REQUIREMENT
Reproduce the records exactly, beginning with their first line and ending with the line that contains "System of this", and output nothing more.

DATA
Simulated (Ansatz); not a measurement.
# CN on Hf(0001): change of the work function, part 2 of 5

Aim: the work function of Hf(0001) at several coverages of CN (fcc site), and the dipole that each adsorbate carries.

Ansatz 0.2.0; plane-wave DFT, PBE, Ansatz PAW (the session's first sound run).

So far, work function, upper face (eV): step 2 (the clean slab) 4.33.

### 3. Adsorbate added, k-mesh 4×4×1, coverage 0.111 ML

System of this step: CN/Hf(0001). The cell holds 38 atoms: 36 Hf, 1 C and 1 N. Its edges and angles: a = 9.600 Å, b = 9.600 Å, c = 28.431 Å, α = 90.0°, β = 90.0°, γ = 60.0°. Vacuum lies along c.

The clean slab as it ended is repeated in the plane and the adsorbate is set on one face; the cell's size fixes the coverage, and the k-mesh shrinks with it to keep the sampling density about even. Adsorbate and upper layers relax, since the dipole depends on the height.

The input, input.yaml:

ANSWER SPACE
Simulated (Ansatz); not a measurement.
# CN on Hf(0001): change of the work function, part 2 of 5

Aim: the work function of Hf(0001) at several coverages of CN (fcc site), and the dipole that each adsorbate carries.

Ansatz 0.2.0; plane-wave DFT, PBE, Ansatz PAW (the session's first sound run).

So far, work function, upper face (eV): step 2 (the clean slab) 4.33.

### 3. Adsorbate added, k-mesh 4×4×1, coverage 0.111 ML

System of this step: CN/Hf(0001). The cell holds 38 atoms: 36 Hf, 1 C and 1 N. Its edges and angles: a = 9.600 Å, b = 9.600 Å, c = 28.431 Å, α = 90.0°, β = 90.0°, γ = 60.0°. Vacuum lies along c.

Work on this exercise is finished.